■ Work order:
From the records below, please repeat exactly the line that has "Item | Value |", the line that has "Problem. Which values does VASP return?", and every line between them, and nothing else.

■ Data for analysis:
• • • • •

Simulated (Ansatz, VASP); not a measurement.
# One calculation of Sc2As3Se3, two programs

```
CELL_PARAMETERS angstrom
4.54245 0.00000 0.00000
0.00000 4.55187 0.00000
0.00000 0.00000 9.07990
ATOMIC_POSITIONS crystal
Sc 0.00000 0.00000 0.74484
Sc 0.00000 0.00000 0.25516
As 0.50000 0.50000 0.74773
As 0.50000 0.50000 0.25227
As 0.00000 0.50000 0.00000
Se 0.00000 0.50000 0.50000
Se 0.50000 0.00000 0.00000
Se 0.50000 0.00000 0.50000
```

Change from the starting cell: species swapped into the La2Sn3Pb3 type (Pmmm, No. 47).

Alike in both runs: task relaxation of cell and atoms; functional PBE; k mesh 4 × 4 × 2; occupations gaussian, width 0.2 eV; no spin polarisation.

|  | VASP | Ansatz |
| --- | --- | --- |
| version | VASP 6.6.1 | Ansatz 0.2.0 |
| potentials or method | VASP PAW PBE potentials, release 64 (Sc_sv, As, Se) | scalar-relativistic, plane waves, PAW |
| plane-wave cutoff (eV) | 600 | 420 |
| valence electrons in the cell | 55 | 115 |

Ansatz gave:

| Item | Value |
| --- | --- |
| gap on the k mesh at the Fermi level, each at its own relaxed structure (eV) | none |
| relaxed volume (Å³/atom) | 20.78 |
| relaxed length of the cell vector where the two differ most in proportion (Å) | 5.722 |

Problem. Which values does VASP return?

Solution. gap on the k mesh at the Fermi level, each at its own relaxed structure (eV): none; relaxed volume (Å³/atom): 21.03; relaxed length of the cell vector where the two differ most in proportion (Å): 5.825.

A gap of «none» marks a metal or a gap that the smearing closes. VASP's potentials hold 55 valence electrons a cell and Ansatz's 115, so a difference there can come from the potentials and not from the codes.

• • • • •

■ Written response:
| Item | Value |
| --- | --- |
| gap on the k mesh at the Fermi level, each at its own relaxed structure (eV) | none |
| relaxed volume (Å³/atom) | 20.78 |
| relaxed length of the cell vector where the two differ most in proportion (Å) | 5.722 |

Problem. Which values does VASP return?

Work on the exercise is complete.